***
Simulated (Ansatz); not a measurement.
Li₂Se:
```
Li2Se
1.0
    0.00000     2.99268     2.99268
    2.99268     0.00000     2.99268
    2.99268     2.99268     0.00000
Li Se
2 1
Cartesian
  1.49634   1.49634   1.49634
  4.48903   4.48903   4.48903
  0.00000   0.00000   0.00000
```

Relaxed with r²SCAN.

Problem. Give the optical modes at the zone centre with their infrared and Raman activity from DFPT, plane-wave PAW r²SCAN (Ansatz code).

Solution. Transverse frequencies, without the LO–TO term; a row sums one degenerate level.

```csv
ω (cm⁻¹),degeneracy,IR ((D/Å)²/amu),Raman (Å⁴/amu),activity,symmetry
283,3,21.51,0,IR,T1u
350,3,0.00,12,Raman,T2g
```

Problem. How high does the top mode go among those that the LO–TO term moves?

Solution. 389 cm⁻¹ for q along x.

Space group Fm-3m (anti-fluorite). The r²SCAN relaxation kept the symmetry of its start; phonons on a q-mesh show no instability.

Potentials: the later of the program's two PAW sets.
***

▶ Task item
Every record, word for word, must be returned.

▶ Task result
Simulated (Ansatz); not a measurement.
Li₂Se:
```
Li2Se
1.0
    0.00000     2.99268     2.99268
    2.99268     0.00000     2.99268
    2.99268     2.99268     0.00000
Li Se
2 1
Cartesian
  1.49634   1.49634   1.49634
  4.48903   4.48903   4.48903
  0.00000   0.00000   0.00000
```

Relaxed with r²SCAN.

Problem. Give the optical modes at the zone centre with their infrared and Raman activity from DFPT, plane-wave PAW r²SCAN (Ansatz code).

Solution. Transverse frequencies, without the LO–TO term; a row sums one degenerate level.

```csv
ω (cm⁻¹),degeneracy,IR ((D/Å)²/amu),Raman (Å⁴/amu),activity,symmetry
283,3,21.51,0,IR,T1u
350,3,0.00,12,Raman,T2g
```

Problem. How high does the top mode go among those that the LO–TO term moves?

Solution. 389 cm⁻¹ for q along x.

Space group Fm-3m (anti-fluorite). The r²SCAN relaxation kept the symmetry of its start; phonons on a q-mesh show no instability.

Potentials: the later of the program's two PAW sets.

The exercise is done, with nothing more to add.